SOURCE DATA START

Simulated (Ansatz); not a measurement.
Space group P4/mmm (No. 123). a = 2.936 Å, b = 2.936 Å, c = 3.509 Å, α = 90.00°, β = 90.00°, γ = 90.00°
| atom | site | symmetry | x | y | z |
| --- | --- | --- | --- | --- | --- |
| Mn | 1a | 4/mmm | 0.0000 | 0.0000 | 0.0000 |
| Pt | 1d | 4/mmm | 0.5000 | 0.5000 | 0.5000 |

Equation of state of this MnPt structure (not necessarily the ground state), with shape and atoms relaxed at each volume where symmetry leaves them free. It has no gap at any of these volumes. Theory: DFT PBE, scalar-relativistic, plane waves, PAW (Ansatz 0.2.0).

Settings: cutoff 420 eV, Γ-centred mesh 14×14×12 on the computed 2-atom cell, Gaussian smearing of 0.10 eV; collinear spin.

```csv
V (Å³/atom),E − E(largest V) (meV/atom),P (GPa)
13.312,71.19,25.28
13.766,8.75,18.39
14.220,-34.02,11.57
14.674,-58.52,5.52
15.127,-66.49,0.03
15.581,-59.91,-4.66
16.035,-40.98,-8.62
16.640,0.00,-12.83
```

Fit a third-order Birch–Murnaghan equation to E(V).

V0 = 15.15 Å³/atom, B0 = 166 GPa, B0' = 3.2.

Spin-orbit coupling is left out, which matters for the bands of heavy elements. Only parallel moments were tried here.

SOURCE DATA END

ASSIGNMENT
Reproduce exactly the entries above, limited to the lines from the one with "Space group P4/mmm" through the one with "V0 = 15.15 Å³/atom, B0 = 166 GPa, B0' = 3.2.", both included.

EXERCISE RESPONSE
Space group P4/mmm (No. 123). a = 2.936 Å, b = 2.936 Å, c = 3.509 Å, α = 90.00°, β = 90.00°, γ = 90.00°
| atom | site | symmetry | x | y | z |
| --- | --- | --- | --- | --- | --- |
| Mn | 1a | 4/mmm | 0.0000 | 0.0000 | 0.0000 |
| Pt | 1d | 4/mmm | 0.5000 | 0.5000 | 0.5000 |

Equation of state of this MnPt structure (not necessarily the ground state), with shape and atoms relaxed at each volume where symmetry leaves them free. It has no gap at any of these volumes. Theory: DFT PBE, scalar-relativistic, plane waves, PAW (Ansatz 0.2.0).

Settings: cutoff 420 eV, Γ-centred mesh 14×14×12 on the computed 2-atom cell, Gaussian smearing of 0.10 eV; collinear spin.

```csv
V (Å³/atom),E − E(largest V) (meV/atom),P (GPa)
13.312,71.19,25.28
13.766,8.75,18.39
14.220,-34.02,11.57
14.674,-58.52,5.52
15.127,-66.49,0.03
15.581,-59.91,-4.66
16.035,-40.98,-8.62
16.640,0.00,-12.83
```

Fit a third-order Birch–Murnaghan equation to E(V).

V0 = 15.15 Å³/atom, B0 = 166 GPa, B0' = 3.2.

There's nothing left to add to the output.